Assignment: Go through the records line by line from the top and repeat each one exactly, ending with the line that contains "What happens along the run?".

==== Data excerpts

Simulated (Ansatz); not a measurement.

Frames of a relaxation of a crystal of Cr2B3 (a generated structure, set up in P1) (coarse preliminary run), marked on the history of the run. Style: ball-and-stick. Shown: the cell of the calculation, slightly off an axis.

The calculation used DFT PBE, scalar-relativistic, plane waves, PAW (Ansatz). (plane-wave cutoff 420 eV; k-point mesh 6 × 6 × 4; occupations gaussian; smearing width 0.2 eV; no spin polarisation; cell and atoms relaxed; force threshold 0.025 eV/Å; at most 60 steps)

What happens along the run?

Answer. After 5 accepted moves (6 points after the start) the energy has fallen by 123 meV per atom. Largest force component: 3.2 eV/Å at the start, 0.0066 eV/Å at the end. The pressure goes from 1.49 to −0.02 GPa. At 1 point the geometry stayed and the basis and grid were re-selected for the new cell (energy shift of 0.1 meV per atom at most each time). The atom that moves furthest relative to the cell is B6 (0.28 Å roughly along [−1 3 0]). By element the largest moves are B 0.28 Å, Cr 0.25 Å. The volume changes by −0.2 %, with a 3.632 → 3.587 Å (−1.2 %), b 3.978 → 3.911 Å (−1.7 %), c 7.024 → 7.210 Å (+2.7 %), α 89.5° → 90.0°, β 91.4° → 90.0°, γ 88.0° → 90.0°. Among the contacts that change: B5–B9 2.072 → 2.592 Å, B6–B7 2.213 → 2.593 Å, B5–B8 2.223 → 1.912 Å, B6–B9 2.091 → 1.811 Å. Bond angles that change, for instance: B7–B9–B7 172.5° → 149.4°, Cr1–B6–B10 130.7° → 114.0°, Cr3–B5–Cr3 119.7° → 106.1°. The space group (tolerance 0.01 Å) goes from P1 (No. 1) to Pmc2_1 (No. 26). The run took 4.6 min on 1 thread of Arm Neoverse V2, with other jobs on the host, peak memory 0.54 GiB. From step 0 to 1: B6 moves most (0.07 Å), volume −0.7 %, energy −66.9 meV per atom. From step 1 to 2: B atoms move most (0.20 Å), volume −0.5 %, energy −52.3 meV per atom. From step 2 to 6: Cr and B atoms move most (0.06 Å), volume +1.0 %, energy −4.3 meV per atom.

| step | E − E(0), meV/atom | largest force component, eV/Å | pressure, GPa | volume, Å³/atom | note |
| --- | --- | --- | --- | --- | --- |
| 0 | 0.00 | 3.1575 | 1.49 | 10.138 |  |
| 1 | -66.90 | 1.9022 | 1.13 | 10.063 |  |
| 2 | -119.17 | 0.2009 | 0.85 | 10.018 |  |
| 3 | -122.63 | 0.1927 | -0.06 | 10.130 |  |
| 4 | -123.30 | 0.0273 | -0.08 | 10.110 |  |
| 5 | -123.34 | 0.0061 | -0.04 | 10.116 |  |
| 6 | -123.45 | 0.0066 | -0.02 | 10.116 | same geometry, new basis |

========

Worked solution:
Simulated (Ansatz); not a measurement.

Frames of a relaxation of a crystal of Cr2B3 (a generated structure, set up in P1) (coarse preliminary run), marked on the history of the run. Style: ball-and-stick. Shown: the cell of the calculation, slightly off an axis.

The calculation used DFT PBE, scalar-relativistic, plane waves, PAW (Ansatz). (plane-wave cutoff 420 eV; k-point mesh 6 × 6 × 4; occupations gaussian; smearing width 0.2 eV; no spin polarisation; cell and atoms relaxed; force threshold 0.025 eV/Å; at most 60 steps)

What happens along the run?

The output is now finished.